_____
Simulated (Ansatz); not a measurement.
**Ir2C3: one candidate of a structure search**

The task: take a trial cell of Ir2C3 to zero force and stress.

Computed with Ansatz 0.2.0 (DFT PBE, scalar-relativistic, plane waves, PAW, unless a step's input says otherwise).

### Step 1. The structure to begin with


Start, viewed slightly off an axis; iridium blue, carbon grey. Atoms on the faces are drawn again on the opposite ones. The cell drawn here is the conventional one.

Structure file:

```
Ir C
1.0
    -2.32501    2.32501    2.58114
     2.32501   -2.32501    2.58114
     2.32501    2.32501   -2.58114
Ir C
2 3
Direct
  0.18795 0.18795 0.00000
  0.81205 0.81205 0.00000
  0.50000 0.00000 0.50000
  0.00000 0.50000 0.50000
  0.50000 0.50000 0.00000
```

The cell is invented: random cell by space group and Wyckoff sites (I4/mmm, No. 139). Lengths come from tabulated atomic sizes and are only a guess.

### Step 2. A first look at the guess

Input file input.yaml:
_____

Output the full set of entries exactly as they were given.

Simulated (Ansatz); not a measurement.
**Ir2C3: one candidate of a structure search**

The task: take a trial cell of Ir2C3 to zero force and stress.

Computed with Ansatz 0.2.0 (DFT PBE, scalar-relativistic, plane waves, PAW, unless a step's input says otherwise).

### Step 1. The structure to begin with


Start, viewed slightly off an axis; iridium blue, carbon grey. Atoms on the faces are drawn again on the opposite ones. The cell drawn here is the conventional one.

Structure file:

```
Ir C
1.0
    -2.32501    2.32501    2.58114
     2.32501   -2.32501    2.58114
     2.32501    2.32501   -2.58114
Ir C
2 3
Direct
  0.18795 0.18795 0.00000
  0.81205 0.81205 0.00000
  0.50000 0.00000 0.50000
  0.00000 0.50000 0.50000
  0.50000 0.50000 0.00000
```

The cell is invented: random cell by space group and Wyckoff sites (I4/mmm, No. 139). Lengths come from tabulated atomic sizes and are only a guess.

### Step 2. A first look at the guess

Input file input.yaml:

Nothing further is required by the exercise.